### WORK ITEM
Quote the entries that follow exactly, leaving none out.

### INFORMATION SUPPLIED
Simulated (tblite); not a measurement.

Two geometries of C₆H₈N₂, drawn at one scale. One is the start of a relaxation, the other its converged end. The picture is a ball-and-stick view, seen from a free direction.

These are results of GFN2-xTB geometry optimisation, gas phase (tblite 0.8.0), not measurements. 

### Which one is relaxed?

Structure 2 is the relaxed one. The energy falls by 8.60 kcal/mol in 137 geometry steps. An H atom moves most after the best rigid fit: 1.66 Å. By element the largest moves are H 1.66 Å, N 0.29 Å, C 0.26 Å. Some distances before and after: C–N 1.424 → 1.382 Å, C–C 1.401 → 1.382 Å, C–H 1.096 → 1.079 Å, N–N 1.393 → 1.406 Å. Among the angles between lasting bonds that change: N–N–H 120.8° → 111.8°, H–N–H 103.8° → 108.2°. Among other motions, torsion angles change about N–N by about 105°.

### ANSWER SPACE
Simulated (tblite); not a measurement.

Two geometries of C₆H₈N₂, drawn at one scale. One is the start of a relaxation, the other its converged end. The picture is a ball-and-stick view, seen from a free direction.

These are results of GFN2-xTB geometry optimisation, gas phase (tblite 0.8.0), not measurements. 

### Which one is relaxed?

Structure 2 is the relaxed one. The energy falls by 8.60 kcal/mol in 137 geometry steps. An H atom moves most after the best rigid fit: 1.66 Å. By element the largest moves are H 1.66 Å, N 0.29 Å, C 0.26 Å. Some distances before and after: C–N 1.424 → 1.382 Å, C–C 1.401 → 1.382 Å, C–H 1.096 → 1.079 Å, N–N 1.393 → 1.406 Å. Among the angles between lasting bonds that change: N–N–H 120.8° → 111.8°, H–N–H 103.8° → 108.2°. Among other motions, torsion angles change about N–N by about 105°.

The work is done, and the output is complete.